**EXERCISE:** The first line of the data below and every line after it, through the one with "# O10Sr2CsTa3, PBE: a", must be transcribed without change.

**RECORDS SHOWN:**
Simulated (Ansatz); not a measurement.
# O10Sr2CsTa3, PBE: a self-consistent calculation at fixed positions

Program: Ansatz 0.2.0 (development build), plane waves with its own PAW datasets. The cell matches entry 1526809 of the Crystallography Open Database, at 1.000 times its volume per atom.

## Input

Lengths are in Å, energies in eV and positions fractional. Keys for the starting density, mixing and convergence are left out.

**WRITTEN ANSWER:**
Simulated (Ansatz); not a measurement.
# O10Sr2CsTa3, PBE: a self-consistent calculation at fixed positions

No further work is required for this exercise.